Word for word, reproduce all of the entries shown below.

● **Given information**
· · · · · · ·

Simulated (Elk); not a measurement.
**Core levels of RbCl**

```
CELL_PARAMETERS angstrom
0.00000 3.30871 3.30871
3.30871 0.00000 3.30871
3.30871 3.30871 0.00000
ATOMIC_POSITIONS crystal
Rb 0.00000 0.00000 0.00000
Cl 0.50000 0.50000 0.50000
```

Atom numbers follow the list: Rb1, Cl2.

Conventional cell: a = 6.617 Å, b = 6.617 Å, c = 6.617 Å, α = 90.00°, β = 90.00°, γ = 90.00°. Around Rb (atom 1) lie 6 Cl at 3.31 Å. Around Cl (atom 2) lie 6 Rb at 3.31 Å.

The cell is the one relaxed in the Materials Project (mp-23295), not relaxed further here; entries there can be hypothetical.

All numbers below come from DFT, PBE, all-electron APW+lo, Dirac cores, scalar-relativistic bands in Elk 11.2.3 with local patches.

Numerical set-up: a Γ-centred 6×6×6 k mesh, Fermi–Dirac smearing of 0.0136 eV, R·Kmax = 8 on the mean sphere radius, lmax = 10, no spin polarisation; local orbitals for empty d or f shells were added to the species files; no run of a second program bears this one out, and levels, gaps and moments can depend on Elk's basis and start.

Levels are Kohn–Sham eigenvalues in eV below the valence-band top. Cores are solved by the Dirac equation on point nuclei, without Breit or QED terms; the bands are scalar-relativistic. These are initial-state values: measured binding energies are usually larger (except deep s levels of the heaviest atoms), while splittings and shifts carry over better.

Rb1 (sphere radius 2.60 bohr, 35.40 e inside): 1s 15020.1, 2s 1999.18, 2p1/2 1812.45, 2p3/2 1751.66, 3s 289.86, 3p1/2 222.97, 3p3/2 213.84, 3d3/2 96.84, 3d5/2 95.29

· · · · · · ·

● **Exercise response**
Simulated (Elk); not a measurement.
**Core levels of RbCl**

```
CELL_PARAMETERS angstrom
0.00000 3.30871 3.30871
3.30871 0.00000 3.30871
3.30871 3.30871 0.00000
ATOMIC_POSITIONS crystal
Rb 0.00000 0.00000 0.00000
Cl 0.50000 0.50000 0.50000
```

Atom numbers follow the list: Rb1, Cl2.

Conventional cell: a = 6.617 Å, b = 6.617 Å, c = 6.617 Å, α = 90.00°, β = 90.00°, γ = 90.00°. Around Rb (atom 1) lie 6 Cl at 3.31 Å. Around Cl (atom 2) lie 6 Rb at 3.31 Å.

The cell is the one relaxed in the Materials Project (mp-23295), not relaxed further here; entries there can be hypothetical.

All numbers below come from DFT, PBE, all-electron APW+lo, Dirac cores, scalar-relativistic bands in Elk 11.2.3 with local patches.

Numerical set-up: a Γ-centred 6×6×6 k mesh, Fermi–Dirac smearing of 0.0136 eV, R·Kmax = 8 on the mean sphere radius, lmax = 10, no spin polarisation; local orbitals for empty d or f shells were added to the species files; no run of a second program bears this one out, and levels, gaps and moments can depend on Elk's basis and start.

Levels are Kohn–Sham eigenvalues in eV below the valence-band top. Cores are solved by the Dirac equation on point nuclei, without Breit or QED terms; the bands are scalar-relativistic. These are initial-state values: measured binding energies are usually larger (except deep s levels of the heaviest atoms), while splittings and shifts carry over better.

Rb1 (sphere radius 2.60 bohr, 35.40 e inside): 1s 15020.1, 2s 1999.18, 2p1/2 1812.45, 2p3/2 1751.66, 3s 289.86, 3p1/2 222.97, 3p3/2 213.84, 3d3/2 96.84, 3d5/2 95.29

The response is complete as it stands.